# Material provided
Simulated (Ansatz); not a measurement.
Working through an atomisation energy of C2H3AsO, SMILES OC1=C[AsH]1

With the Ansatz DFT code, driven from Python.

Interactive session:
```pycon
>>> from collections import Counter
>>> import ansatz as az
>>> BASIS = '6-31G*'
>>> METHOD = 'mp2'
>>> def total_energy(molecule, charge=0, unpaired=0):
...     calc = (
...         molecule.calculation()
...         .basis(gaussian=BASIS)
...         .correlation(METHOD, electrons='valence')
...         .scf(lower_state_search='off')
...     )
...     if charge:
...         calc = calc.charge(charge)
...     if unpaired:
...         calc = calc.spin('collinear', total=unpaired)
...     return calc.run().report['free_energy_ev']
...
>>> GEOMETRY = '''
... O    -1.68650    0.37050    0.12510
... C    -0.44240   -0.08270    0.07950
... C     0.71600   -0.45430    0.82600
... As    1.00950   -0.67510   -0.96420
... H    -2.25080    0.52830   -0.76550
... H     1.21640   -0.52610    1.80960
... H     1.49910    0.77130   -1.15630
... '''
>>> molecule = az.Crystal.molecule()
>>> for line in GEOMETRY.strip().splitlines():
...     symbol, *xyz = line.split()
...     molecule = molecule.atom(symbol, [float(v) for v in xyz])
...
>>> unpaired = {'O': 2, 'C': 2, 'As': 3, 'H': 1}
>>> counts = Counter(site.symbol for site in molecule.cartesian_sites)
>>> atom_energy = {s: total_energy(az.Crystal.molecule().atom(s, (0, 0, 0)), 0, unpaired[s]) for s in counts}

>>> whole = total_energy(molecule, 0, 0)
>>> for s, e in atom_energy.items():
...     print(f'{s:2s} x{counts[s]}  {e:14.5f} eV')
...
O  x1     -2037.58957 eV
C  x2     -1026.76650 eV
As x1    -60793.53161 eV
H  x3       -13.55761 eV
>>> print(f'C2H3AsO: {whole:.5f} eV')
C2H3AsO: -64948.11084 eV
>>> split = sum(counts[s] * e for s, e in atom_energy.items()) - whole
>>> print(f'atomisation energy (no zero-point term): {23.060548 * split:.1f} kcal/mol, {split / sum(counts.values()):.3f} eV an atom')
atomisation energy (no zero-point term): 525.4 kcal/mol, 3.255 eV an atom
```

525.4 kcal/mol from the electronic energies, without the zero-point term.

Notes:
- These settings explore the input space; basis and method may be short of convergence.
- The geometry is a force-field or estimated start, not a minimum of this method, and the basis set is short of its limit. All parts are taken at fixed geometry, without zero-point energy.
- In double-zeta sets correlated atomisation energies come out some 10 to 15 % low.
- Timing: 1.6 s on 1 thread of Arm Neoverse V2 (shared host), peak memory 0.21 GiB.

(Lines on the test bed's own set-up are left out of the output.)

# Work item
Restate word for word the lines in the material above from the one with "- The geometry" to the one with "- Timing: 1.6"; both of those lines count, and nothing else does.

# Task output
- The geometry is a force-field or estimated start, not a minimum of this method, and the basis set is short of its limit. All parts are taken at fixed geometry, without zero-point energy.
- In double-zeta sets correlated atomisation energies come out some 10 to 15 % low.
- Timing: 1.6 s on 1 thread of Arm Neoverse V2 (shared host), peak memory 0.21 GiB.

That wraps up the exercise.